──────── Dataset extract ────────

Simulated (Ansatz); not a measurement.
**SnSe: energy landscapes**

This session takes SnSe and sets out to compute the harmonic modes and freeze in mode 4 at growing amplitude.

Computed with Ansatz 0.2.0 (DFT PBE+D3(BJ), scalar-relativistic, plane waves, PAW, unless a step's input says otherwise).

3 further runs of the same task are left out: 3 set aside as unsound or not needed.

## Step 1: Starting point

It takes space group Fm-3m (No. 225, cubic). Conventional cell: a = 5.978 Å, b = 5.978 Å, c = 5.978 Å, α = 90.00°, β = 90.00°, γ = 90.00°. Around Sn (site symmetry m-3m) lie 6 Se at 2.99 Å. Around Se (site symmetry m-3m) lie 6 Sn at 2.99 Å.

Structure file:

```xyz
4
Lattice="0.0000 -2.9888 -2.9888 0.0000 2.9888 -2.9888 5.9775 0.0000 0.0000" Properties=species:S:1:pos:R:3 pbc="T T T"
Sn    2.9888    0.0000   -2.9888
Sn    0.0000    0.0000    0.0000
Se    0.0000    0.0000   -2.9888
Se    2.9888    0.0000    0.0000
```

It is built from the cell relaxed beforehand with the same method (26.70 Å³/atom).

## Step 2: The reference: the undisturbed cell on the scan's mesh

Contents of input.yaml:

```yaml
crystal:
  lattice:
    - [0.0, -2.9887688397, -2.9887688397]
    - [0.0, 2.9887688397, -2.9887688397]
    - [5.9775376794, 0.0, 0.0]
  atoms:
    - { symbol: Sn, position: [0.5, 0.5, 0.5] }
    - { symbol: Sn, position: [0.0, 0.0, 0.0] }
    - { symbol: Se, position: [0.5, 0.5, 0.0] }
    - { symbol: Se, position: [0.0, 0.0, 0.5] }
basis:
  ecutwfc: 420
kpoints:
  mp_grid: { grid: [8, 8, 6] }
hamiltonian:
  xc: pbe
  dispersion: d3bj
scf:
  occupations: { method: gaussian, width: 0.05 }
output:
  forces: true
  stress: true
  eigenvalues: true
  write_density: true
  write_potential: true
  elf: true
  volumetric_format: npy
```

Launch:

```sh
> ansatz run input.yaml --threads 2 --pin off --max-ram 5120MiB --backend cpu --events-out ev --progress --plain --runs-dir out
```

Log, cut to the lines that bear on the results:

────────

Required action:
Only one stretch of the entries above is wanted: the lines from the one containing "3 further runs" through the one containing "It takes space". Please reproduce it exactly.

Written solution:
3 further runs of the same task are left out: 3 set aside as unsound or not needed.

## Step 1: Starting point

It takes space group Fm-3m (No. 225, cubic). Conventional cell: a = 5.978 Å, b = 5.978 Å, c = 5.978 Å, α = 90.00°, β = 90.00°, γ = 90.00°. Around Sn (site symmetry m-3m) lie 6 Se at 2.99 Å. Around Se (site symmetry m-3m) lie 6 Sn at 2.99 Å.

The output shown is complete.